EXERCISE -> What appears from the first line of the records below through the line containing "- k-points at the start of the run: 40" must be reproduced verbatim.

Segment Open

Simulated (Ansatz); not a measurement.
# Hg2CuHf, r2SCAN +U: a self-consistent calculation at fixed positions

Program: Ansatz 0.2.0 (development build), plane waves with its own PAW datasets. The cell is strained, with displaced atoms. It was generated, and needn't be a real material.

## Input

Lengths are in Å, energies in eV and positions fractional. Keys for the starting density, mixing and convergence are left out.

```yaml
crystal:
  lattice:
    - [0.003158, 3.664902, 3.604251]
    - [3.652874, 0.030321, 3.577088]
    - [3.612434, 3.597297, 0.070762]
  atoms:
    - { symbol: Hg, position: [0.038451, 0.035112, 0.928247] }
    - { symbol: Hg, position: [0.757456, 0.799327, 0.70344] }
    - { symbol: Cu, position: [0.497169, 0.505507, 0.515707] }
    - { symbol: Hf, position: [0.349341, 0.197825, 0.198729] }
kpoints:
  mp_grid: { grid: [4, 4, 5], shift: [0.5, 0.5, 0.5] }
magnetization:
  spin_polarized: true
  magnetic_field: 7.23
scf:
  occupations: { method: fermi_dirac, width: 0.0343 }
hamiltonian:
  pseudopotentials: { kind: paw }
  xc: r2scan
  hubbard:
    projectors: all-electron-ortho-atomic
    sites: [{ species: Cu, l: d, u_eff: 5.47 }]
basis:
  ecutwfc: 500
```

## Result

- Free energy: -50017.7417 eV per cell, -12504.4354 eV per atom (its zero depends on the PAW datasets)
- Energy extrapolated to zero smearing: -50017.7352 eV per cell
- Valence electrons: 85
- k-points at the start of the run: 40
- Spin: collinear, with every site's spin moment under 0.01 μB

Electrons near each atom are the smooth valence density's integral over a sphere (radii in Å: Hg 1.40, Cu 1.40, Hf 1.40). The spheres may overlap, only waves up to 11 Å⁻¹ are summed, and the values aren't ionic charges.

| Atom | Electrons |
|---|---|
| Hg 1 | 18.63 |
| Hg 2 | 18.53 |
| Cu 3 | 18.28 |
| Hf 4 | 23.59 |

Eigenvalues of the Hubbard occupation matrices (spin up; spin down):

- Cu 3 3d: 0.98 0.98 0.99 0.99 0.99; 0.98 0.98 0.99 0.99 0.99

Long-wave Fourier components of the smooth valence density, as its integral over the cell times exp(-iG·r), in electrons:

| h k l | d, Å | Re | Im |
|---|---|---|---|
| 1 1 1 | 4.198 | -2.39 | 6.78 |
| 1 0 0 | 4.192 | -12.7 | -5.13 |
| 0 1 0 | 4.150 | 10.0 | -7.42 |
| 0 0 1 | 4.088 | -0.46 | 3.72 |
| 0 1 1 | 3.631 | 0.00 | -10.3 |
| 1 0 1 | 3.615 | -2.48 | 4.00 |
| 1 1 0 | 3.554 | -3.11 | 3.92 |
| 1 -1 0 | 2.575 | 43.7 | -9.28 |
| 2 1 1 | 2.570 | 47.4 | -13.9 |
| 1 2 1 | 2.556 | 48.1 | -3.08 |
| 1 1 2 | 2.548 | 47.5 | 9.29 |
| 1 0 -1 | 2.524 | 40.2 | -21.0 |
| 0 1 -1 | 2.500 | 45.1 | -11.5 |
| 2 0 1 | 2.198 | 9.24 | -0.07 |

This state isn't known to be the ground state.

Segment Closed

TASK ANSWER ->
Simulated (Ansatz); not a measurement.
# Hg2CuHf, r2SCAN +U: a self-consistent calculation at fixed positions

Program: Ansatz 0.2.0 (development build), plane waves with its own PAW datasets. The cell is strained, with displaced atoms. It was generated, and needn't be a real material.

## Input

Lengths are in Å, energies in eV and positions fractional. Keys for the starting density, mixing and convergence are left out.

```yaml
crystal:
  lattice:
    - [0.003158, 3.664902, 3.604251]
    - [3.652874, 0.030321, 3.577088]
    - [3.612434, 3.597297, 0.070762]
  atoms:
    - { symbol: Hg, position: [0.038451, 0.035112, 0.928247] }
    - { symbol: Hg, position: [0.757456, 0.799327, 0.70344] }
    - { symbol: Cu, position: [0.497169, 0.505507, 0.515707] }
    - { symbol: Hf, position: [0.349341, 0.197825, 0.198729] }
kpoints:
  mp_grid: { grid: [4, 4, 5], shift: [0.5, 0.5, 0.5] }
magnetization:
  spin_polarized: true
  magnetic_field: 7.23
scf:
  occupations: { method: fermi_dirac, width: 0.0343 }
hamiltonian:
  pseudopotentials: { kind: paw }
  xc: r2scan
  hubbard:
    projectors: all-electron-ortho-atomic
    sites: [{ species: Cu, l: d, u_eff: 5.47 }]
basis:
  ecutwfc: 500
```

## Result

- Free energy: -50017.7417 eV per cell, -12504.4354 eV per atom (its zero depends on the PAW datasets)
- Energy extrapolated to zero smearing: -50017.7352 eV per cell
- Valence electrons: 85
- k-points at the start of the run: 40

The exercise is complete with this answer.